**Activity:** Your answer should be the records below, written out exactly.

**Dataset content:**
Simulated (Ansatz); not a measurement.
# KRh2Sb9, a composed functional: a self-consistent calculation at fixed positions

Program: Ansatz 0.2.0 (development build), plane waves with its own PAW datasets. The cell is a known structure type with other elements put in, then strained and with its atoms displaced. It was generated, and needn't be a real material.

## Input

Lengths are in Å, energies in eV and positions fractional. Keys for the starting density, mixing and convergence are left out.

**Exercise output:**
Simulated (Ansatz); not a measurement.
# KRh2Sb9, a composed functional: a self-consistent calculation at fixed positions

Program: Ansatz 0.2.0 (development build), plane waves with its own PAW datasets. The cell is a known structure type with other elements put in, then strained and with its atoms displaced. It was generated, and needn't be a real material.

## Input

Lengths are in Å, energies in eV and positions fractional. Keys for the starting density, mixing and convergence are left out.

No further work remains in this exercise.